Action item:
Transcribe each entry so that nothing differs from the original.

=== Dataset content ===
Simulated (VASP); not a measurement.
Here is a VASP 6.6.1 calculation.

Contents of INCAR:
===

Answer box:
Simulated (VASP); not a measurement.
Here is a VASP 6.6.1 calculation.

Contents of INCAR:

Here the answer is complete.